> [Work request]: Your output should be the entries below, from the first line up to and including the line with "Q: List the", reproduced exactly and with no other lines.

> [Extracted material]:
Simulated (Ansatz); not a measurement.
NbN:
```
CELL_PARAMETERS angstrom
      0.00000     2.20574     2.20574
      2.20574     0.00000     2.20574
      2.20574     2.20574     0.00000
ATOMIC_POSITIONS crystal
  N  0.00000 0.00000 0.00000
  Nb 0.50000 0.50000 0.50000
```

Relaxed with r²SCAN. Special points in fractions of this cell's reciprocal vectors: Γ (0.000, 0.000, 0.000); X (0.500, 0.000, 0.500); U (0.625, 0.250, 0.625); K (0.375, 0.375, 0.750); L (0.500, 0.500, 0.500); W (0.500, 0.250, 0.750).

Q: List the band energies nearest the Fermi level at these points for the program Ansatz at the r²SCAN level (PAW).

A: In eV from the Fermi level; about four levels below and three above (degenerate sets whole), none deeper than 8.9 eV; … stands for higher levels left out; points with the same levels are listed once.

> [Exercise result]:
Simulated (Ansatz); not a measurement.
NbN:
```
CELL_PARAMETERS angstrom
      0.00000     2.20574     2.20574
      2.20574     0.00000     2.20574
      2.20574     2.20574     0.00000
ATOMIC_POSITIONS crystal
  N  0.00000 0.00000 0.00000
  Nb 0.50000 0.50000 0.50000
```

Relaxed with r²SCAN. Special points in fractions of this cell's reciprocal vectors: Γ (0.000, 0.000, 0.000); X (0.500, 0.000, 0.500); U (0.625, 0.250, 0.625); K (0.375, 0.375, 0.750); L (0.500, 0.500, 0.500); W (0.500, 0.250, 0.750).

Q: List the band energies nearest the Fermi level at these points for the program Ansatz at the r²SCAN level (PAW).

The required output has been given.